> [Dataset content]
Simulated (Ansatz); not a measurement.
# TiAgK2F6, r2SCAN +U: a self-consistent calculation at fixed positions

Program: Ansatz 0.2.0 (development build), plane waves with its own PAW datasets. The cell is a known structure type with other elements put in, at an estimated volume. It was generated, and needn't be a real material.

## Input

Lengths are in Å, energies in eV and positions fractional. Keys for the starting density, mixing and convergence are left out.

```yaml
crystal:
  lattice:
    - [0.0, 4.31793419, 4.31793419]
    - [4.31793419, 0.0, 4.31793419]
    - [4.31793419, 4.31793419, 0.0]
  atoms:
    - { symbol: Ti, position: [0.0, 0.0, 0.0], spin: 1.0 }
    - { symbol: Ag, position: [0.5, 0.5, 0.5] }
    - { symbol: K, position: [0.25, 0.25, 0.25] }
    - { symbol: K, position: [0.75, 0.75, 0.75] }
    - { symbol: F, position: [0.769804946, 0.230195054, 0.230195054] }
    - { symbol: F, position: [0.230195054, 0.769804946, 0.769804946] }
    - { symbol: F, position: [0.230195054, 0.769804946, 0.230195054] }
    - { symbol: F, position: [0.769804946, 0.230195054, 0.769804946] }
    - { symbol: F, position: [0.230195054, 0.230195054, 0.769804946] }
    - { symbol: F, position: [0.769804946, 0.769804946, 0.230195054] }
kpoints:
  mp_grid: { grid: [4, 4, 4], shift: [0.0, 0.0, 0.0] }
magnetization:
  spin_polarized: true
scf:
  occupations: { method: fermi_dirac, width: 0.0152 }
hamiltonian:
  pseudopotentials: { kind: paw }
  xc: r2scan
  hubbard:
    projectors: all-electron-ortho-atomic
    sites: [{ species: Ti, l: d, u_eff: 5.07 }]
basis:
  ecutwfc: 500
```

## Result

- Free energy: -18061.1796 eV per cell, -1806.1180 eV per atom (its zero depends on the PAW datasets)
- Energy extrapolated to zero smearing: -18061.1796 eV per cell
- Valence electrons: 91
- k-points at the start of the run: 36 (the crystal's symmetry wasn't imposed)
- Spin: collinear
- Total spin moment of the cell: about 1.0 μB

> [Work instruction]
Where the data above reaches the line holding "- k-points at", begin printing, and stop after the line holding "- Spin: collinear". Each line must be reproduced exactly, with nothing else added.

> [Answer section]
- k-points at the start of the run: 36 (the crystal's symmetry wasn't imposed)
- Spin: collinear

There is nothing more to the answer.